ASSIGNMENT — In the entries that follow, find the line containing "# NbH: spin Hall effect against filling", then output exactly every line from the first through that one.

EXTRACTED ENTRIES —
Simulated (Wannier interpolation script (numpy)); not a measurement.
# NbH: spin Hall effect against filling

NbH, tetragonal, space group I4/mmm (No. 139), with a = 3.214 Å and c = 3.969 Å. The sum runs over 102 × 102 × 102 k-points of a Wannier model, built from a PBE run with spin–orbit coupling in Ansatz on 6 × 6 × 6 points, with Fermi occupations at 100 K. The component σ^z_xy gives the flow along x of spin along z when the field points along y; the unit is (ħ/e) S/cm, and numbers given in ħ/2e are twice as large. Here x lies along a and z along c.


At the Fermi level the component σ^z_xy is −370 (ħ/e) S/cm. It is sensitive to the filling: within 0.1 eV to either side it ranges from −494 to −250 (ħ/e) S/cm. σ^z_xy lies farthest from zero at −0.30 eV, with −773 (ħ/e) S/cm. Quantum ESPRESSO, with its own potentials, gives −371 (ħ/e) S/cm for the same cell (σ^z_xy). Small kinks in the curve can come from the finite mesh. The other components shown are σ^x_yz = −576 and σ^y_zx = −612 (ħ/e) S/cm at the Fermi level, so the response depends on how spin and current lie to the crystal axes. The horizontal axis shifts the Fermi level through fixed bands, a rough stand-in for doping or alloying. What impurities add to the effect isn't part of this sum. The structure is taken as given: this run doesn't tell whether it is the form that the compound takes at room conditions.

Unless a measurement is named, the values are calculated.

SOLUTION —
Simulated (Wannier interpolation script (numpy)); not a measurement.
# NbH: spin Hall effect against filling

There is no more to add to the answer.